(Data shown):
***

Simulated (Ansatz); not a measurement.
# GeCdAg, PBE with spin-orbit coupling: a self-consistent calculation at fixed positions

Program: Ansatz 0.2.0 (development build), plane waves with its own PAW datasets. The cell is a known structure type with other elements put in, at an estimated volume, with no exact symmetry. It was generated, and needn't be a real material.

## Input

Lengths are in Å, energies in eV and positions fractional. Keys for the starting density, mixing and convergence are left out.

***

(Required action):
The material above must be returned word for word, complete.

(Written solution):
Simulated (Ansatz); not a measurement.
# GeCdAg, PBE with spin-orbit coupling: a self-consistent calculation at fixed positions

Program: Ansatz 0.2.0 (development build), plane waves with its own PAW datasets. The cell is a known structure type with other elements put in, at an estimated volume, with no exact symmetry. It was generated, and needn't be a real material.

## Input

Lengths are in Å, energies in eV and positions fractional. Keys for the starting density, mixing and convergence are left out.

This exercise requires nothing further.